BEGIN

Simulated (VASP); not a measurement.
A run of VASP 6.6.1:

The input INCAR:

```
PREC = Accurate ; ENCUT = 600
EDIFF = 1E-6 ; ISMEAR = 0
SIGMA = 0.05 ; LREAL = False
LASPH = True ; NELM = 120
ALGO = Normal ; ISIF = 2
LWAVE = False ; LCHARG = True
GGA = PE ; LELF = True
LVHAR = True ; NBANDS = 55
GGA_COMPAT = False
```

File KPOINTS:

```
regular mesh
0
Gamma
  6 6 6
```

END

Please transcribe the entries above exactly as written.

Simulated (VASP); not a measurement.
A run of VASP 6.6.1:

The input INCAR:

```
PREC = Accurate ; ENCUT = 600
EDIFF = 1E-6 ; ISMEAR = 0
SIGMA = 0.05 ; LREAL = False
LASPH = True ; NELM = 120
ALGO = Normal ; ISIF = 2
LWAVE = False ; LCHARG = True
GGA = PE ; LELF = True
LVHAR = True ; NBANDS = 55
GGA_COMPAT = False
```

File KPOINTS:

```
regular mesh
0
Gamma
  6 6 6
```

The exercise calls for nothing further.